### Material supplied:
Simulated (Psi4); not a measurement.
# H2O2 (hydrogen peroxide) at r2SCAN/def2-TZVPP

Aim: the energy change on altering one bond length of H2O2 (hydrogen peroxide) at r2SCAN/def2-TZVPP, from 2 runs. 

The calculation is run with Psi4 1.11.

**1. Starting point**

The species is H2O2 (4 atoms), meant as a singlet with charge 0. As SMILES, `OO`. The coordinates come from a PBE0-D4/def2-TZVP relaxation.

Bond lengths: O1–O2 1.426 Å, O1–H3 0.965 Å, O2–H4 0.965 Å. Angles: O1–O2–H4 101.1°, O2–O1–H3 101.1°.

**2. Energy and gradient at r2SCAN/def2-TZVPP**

### Task item:
Would you reproduce the material above in full, exactly as given?

### Exercise solution:
Simulated (Psi4); not a measurement.
# H2O2 (hydrogen peroxide) at r2SCAN/def2-TZVPP

Aim: the energy change on altering one bond length of H2O2 (hydrogen peroxide) at r2SCAN/def2-TZVPP, from 2 runs. 

The calculation is run with Psi4 1.11.

**1. Starting point**

The species is H2O2 (4 atoms), meant as a singlet with charge 0. As SMILES, `OO`. The coordinates come from a PBE0-D4/def2-TZVP relaxation.

Bond lengths: O1–O2 1.426 Å, O1–H3 0.965 Å, O2–H4 0.965 Å. Angles: O1–O2–H4 101.1°, O2–O1–H3 101.1°.

**2. Energy and gradient at r2SCAN/def2-TZVPP**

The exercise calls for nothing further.